Work order >> Return the listing in full, word for word.

-- Opening Marker --

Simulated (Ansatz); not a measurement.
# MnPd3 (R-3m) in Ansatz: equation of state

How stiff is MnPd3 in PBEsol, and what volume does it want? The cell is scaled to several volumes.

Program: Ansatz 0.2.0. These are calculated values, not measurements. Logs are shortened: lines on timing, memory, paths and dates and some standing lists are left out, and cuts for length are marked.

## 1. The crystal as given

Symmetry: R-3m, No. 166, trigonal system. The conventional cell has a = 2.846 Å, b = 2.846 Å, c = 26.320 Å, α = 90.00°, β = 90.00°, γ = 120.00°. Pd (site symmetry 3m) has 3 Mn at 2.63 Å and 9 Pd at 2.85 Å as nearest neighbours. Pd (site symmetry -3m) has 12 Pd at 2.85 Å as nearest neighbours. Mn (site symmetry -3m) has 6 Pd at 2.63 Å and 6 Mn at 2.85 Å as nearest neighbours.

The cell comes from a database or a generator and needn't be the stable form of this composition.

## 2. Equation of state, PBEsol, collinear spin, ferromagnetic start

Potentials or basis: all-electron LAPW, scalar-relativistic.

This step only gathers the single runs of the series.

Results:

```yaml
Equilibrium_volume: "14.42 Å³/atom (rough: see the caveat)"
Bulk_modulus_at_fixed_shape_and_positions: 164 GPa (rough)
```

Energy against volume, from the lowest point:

-- Closing Marker --

Task answer >>
Simulated (Ansatz); not a measurement.
# MnPd3 (R-3m) in Ansatz: equation of state

How stiff is MnPd3 in PBEsol, and what volume does it want? The cell is scaled to several volumes.

Program: Ansatz 0.2.0. These are calculated values, not measurements. Logs are shortened: lines on timing, memory, paths and dates and some standing lists are left out, and cuts for length are marked.

## 1. The crystal as given

Symmetry: R-3m, No. 166, trigonal system. The conventional cell has a = 2.846 Å, b = 2.846 Å, c = 26.320 Å, α = 90.00°, β = 90.00°, γ = 120.00°. Pd (site symmetry 3m) has 3 Mn at 2.63 Å and 9 Pd at 2.85 Å as nearest neighbours. Pd (site symmetry -3m) has 12 Pd at 2.85 Å as nearest neighbours. Mn (site symmetry -3m) has 6 Pd at 2.63 Å and 6 Mn at 2.85 Å as nearest neighbours.

The cell comes from a database or a generator and needn't be the stable form of this composition.

## 2. Equation of state, PBEsol, collinear spin, ferromagnetic start

Potentials or basis: all-electron LAPW, scalar-relativistic.

This step only gathers the single runs of the series.

Results:

```yaml
Equilibrium_volume: "14.42 Å³/atom (rough: see the caveat)"
Bulk_modulus_at_fixed_shape_and_positions: 164 GPa (rough)
```

Energy against volume, from the lowest point:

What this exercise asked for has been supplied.